SUPPLIED RECORDS.
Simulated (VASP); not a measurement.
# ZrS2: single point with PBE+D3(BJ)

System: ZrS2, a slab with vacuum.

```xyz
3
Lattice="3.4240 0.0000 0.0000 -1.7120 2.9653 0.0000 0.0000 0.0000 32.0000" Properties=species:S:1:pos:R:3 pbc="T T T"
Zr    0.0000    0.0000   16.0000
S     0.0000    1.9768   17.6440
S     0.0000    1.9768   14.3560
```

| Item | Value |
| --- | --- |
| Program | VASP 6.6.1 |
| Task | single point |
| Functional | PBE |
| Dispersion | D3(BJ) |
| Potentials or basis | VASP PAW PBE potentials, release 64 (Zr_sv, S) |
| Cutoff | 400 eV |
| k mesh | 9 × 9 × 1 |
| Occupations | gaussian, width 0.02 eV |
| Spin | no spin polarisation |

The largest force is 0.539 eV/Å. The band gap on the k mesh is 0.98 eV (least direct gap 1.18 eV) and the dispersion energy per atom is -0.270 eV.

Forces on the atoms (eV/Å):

EXERCISE.
Each line above is to be reproduced exactly. Leave none out.

REPLY.
Simulated (VASP); not a measurement.
# ZrS2: single point with PBE+D3(BJ)

System: ZrS2, a slab with vacuum.

```xyz
3
Lattice="3.4240 0.0000 0.0000 -1.7120 2.9653 0.0000 0.0000 0.0000 32.0000" Properties=species:S:1:pos:R:3 pbc="T T T"
Zr    0.0000    0.0000   16.0000
S     0.0000    1.9768   17.6440
S     0.0000    1.9768   14.3560
```

| Item | Value |
| --- | --- |
| Program | VASP 6.6.1 |
| Task | single point |
| Functional | PBE |
| Dispersion | D3(BJ) |
| Potentials or basis | VASP PAW PBE potentials, release 64 (Zr_sv, S) |
| Cutoff | 400 eV |
| k mesh | 9 × 9 × 1 |
| Occupations | gaussian, width 0.02 eV |
| Spin | no spin polarisation |

The largest force is 0.539 eV/Å. The band gap on the k mesh is 0.98 eV (least direct gap 1.18 eV) and the dispersion energy per atom is -0.270 eV.

Forces on the atoms (eV/Å):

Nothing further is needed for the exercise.